→ **DATA PROVIDED**:
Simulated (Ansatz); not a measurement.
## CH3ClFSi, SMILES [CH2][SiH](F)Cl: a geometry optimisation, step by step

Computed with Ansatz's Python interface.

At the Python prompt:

→ **WORK ITEM**: Recopy the records without any alteration.

→ **TASK RESPONSE**:
Simulated (Ansatz); not a measurement.
## CH3ClFSi, SMILES [CH2][SiH](F)Cl: a geometry optimisation, step by step

Computed with Ansatz's Python interface.

At the Python prompt:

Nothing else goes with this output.